▼▼▼
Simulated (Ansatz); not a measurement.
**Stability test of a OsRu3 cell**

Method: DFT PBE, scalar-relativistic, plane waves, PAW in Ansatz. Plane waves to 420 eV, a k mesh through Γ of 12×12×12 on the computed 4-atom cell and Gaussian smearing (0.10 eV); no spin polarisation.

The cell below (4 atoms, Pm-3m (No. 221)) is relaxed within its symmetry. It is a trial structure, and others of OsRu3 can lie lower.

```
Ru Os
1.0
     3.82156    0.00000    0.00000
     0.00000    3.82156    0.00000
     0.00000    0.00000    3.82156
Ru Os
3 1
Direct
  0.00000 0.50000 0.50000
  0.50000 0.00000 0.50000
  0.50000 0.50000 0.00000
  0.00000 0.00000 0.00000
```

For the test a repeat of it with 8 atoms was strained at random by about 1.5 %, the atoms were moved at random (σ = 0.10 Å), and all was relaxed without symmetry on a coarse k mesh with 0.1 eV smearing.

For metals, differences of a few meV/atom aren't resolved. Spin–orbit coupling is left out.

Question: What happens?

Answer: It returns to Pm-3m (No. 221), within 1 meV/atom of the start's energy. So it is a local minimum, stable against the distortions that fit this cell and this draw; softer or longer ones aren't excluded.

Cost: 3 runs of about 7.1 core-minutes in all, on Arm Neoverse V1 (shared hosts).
▲▲▲

■ WORK REQUEST
Once you have read the entries, write them out again without altering a single character.

■ WRITTEN SOLUTION
Simulated (Ansatz); not a measurement.
**Stability test of a OsRu3 cell**

Method: DFT PBE, scalar-relativistic, plane waves, PAW in Ansatz. Plane waves to 420 eV, a k mesh through Γ of 12×12×12 on the computed 4-atom cell and Gaussian smearing (0.10 eV); no spin polarisation.

The cell below (4 atoms, Pm-3m (No. 221)) is relaxed within its symmetry. It is a trial structure, and others of OsRu3 can lie lower.

```
Ru Os
1.0
     3.82156    0.00000    0.00000
     0.00000    3.82156    0.00000
     0.00000    0.00000    3.82156
Ru Os
3 1
Direct
  0.00000 0.50000 0.50000
  0.50000 0.00000 0.50000
  0.50000 0.50000 0.00000
  0.00000 0.00000 0.00000
```

For the test a repeat of it with 8 atoms was strained at random by about 1.5 %, the atoms were moved at random (σ = 0.10 Å), and all was relaxed without symmetry on a coarse k mesh with 0.1 eV smearing.

For metals, differences of a few meV/atom aren't resolved. Spin–orbit coupling is left out.

Question: What happens?

Answer: It returns to Pm-3m (No. 221), within 1 meV/atom of the start's energy. So it is a local minimum, stable against the distortions that fit this cell and this draw; softer or longer ones aren't excluded.

Cost: 3 runs of about 7.1 core-minutes in all, on Arm Neoverse V1 (shared hosts).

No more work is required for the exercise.